= = = =

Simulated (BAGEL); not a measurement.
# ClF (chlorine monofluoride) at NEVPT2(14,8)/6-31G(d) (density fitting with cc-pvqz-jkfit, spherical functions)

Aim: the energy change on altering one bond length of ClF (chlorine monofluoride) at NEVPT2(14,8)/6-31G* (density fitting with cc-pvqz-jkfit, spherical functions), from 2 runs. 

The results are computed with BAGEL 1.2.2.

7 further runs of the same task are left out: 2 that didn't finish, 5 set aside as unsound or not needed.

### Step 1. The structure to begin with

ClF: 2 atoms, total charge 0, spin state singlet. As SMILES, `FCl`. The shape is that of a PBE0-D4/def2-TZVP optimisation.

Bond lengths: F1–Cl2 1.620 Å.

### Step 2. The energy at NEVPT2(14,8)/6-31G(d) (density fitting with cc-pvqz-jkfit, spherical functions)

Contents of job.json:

= = = =

Action item: Stop after the line containing "### Step 2.": print exactly the lines from the start of the entries above up to it, that line included.

Worked solution:
Simulated (BAGEL); not a measurement.
# ClF (chlorine monofluoride) at NEVPT2(14,8)/6-31G(d) (density fitting with cc-pvqz-jkfit, spherical functions)

Aim: the energy change on altering one bond length of ClF (chlorine monofluoride) at NEVPT2(14,8)/6-31G* (density fitting with cc-pvqz-jkfit, spherical functions), from 2 runs. 

The results are computed with BAGEL 1.2.2.

7 further runs of the same task are left out: 2 that didn't finish, 5 set aside as unsound or not needed.

### Step 1. The structure to begin with

ClF: 2 atoms, total charge 0, spin state singlet. As SMILES, `FCl`. The shape is that of a PBE0-D4/def2-TZVP optimisation.

Bond lengths: F1–Cl2 1.620 Å.

### Step 2. The energy at NEVPT2(14,8)/6-31G(d) (density fitting with cc-pvqz-jkfit, spherical functions)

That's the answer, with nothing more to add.